• [Given information]
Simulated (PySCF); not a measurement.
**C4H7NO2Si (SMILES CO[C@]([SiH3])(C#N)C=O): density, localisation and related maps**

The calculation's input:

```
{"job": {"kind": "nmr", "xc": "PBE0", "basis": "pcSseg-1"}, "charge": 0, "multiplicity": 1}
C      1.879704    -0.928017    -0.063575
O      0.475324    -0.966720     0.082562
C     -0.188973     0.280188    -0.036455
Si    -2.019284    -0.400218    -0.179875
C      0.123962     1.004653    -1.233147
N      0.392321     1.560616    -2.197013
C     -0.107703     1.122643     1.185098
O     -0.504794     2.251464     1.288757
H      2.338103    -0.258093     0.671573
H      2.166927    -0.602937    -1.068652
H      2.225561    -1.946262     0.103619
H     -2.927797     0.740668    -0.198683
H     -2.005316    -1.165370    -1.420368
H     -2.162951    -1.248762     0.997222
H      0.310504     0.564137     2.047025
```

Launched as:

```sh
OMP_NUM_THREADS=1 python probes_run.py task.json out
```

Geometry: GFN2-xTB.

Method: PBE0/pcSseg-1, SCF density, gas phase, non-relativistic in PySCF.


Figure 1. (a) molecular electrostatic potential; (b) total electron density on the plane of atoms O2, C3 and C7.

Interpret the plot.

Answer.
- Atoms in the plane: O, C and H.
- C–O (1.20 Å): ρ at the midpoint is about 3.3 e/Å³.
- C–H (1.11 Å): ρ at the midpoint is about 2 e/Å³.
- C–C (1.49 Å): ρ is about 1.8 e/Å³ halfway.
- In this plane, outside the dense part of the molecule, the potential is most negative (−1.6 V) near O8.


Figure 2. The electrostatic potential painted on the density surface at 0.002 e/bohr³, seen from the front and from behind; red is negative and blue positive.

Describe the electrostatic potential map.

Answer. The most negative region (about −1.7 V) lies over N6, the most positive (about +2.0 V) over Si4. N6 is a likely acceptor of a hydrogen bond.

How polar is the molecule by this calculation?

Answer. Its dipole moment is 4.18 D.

• [Assigned task] From the records above, transcribe exactly the run of lines that opens with the line holding "Interpret the plot." and closes with the line holding "- C–C (1.49 Å): ρ is about 1.8 e/Å³ halfway.", both included.

• [Response box]
Interpret the plot.

Answer.
- Atoms in the plane: O, C and H.
- C–O (1.20 Å): ρ at the midpoint is about 3.3 e/Å³.
- C–H (1.11 Å): ρ at the midpoint is about 2 e/Å³.
- C–C (1.49 Å): ρ is about 1.8 e/Å³ halfway.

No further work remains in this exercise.